------------------------------------------------------------------------

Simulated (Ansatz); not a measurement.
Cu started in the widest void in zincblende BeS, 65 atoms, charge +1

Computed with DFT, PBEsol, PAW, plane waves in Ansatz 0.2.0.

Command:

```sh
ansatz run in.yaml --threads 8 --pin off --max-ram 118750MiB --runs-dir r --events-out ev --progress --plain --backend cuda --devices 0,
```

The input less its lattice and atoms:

------------------------------------------------------------------------

[Action item] Every entry is to be copied exactly, with none omitted.

[Your response]
Simulated (Ansatz); not a measurement.
Cu started in the widest void in zincblende BeS, 65 atoms, charge +1

Computed with DFT, PBEsol, PAW, plane waves in Ansatz 0.2.0.

Command:

```sh
ansatz run in.yaml --threads 8 --pin off --max-ram 118750MiB --runs-dir r --events-out ev --progress --plain --backend cuda --devices 0,
```

The input less its lattice and atoms:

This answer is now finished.